• WORK ORDER:
Would you write out the records below exactly as given?

*** DATA FOR ANALYSIS ***

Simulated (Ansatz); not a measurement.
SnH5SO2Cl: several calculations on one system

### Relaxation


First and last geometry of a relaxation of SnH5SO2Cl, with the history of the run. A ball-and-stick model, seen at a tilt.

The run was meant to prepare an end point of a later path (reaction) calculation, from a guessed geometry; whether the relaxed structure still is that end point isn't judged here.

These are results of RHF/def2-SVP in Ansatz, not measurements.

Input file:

*** End of DATA FOR ANALYSIS ***

• EXERCISE RESPONSE:
Simulated (Ansatz); not a measurement.
SnH5SO2Cl: several calculations on one system

### Relaxation


First and last geometry of a relaxation of SnH5SO2Cl, with the history of the run. A ball-and-stick model, seen at a tilt.

The run was meant to prepare an end point of a later path (reaction) calculation, from a guessed geometry; whether the relaxed structure still is that end point isn't judged here.

These are results of RHF/def2-SVP in Ansatz, not measurements.

Input file:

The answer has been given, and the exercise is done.